WORK INSTRUCTION: Give back the listing underneath, unchanged and complete.

EXCERPTED DATA:
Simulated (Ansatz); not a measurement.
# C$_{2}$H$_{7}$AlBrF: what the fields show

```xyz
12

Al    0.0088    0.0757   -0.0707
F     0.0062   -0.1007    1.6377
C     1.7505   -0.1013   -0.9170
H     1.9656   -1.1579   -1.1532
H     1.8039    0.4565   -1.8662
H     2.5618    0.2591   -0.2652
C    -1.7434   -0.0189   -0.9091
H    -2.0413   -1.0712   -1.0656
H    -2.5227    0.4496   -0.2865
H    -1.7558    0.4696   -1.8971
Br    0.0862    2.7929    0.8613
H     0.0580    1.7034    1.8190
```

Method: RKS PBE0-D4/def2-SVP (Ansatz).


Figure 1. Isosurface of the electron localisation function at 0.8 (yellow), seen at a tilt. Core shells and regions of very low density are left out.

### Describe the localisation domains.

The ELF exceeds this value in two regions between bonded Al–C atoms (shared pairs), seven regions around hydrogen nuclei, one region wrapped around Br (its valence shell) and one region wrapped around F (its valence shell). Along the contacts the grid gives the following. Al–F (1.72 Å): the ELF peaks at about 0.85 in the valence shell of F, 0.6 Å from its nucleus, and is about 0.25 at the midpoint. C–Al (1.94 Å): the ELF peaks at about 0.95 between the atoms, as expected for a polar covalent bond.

ANSWER SPACE:
Simulated (Ansatz); not a measurement.
# C$_{2}$H$_{7}$AlBrF: what the fields show

```xyz
12

Al    0.0088    0.0757   -0.0707
F     0.0062   -0.1007    1.6377
C     1.7505   -0.1013   -0.9170
H     1.9656   -1.1579   -1.1532
H     1.8039    0.4565   -1.8662
H     2.5618    0.2591   -0.2652
C    -1.7434   -0.0189   -0.9091
H    -2.0413   -1.0712   -1.0656
H    -2.5227    0.4496   -0.2865
H    -1.7558    0.4696   -1.8971
Br    0.0862    2.7929    0.8613
H     0.0580    1.7034    1.8190
```

Method: RKS PBE0-D4/def2-SVP (Ansatz).


Figure 1. Isosurface of the electron localisation function at 0.8 (yellow), seen at a tilt. Core shells and regions of very low density are left out.

### Describe the localisation domains.

The ELF exceeds this value in two regions between bonded Al–C atoms (shared pairs), seven regions around hydrogen nuclei, one region wrapped around Br (its valence shell) and one region wrapped around F (its valence shell). Along the contacts the grid gives the following. Al–F (1.72 Å): the ELF peaks at about 0.85 in the valence shell of F, 0.6 Å from its nucleus, and is about 0.25 at the midpoint. C–Al (1.94 Å): the ELF peaks at about 0.95 between the atoms, as expected for a polar covalent bond.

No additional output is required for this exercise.